Data under study:
____________________

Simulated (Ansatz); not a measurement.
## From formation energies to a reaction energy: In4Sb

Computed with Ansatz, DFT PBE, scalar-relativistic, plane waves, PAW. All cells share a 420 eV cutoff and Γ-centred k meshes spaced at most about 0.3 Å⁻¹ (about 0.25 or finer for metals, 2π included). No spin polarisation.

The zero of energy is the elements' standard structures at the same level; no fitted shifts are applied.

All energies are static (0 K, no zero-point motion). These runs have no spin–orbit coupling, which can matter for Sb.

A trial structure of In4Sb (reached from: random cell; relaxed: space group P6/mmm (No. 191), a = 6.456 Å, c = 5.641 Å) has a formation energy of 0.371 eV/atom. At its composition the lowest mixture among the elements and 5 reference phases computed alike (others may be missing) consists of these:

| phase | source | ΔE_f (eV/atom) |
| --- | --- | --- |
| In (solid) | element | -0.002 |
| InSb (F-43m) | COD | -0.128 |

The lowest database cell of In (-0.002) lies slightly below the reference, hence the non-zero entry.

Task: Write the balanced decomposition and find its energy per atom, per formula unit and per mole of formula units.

____________________

Assignment: Output the data in full, please, exactly as written.

Reply:
Simulated (Ansatz); not a measurement.
## From formation energies to a reaction energy: In4Sb

Computed with Ansatz, DFT PBE, scalar-relativistic, plane waves, PAW. All cells share a 420 eV cutoff and Γ-centred k meshes spaced at most about 0.3 Å⁻¹ (about 0.25 or finer for metals, 2π included). No spin polarisation.

The zero of energy is the elements' standard structures at the same level; no fitted shifts are applied.

All energies are static (0 K, no zero-point motion). These runs have no spin–orbit coupling, which can matter for Sb.

A trial structure of In4Sb (reached from: random cell; relaxed: space group P6/mmm (No. 191), a = 6.456 Å, c = 5.641 Å) has a formation energy of 0.371 eV/atom. At its composition the lowest mixture among the elements and 5 reference phases computed alike (others may be missing) consists of these:

| phase | source | ΔE_f (eV/atom) |
| --- | --- | --- |
| In (solid) | element | -0.002 |
| InSb (F-43m) | COD | -0.128 |

The lowest database cell of In (-0.002) lies slightly below the reference, hence the non-zero entry.

Task: Write the balanced decomposition and find its energy per atom, per formula unit and per mole of formula units.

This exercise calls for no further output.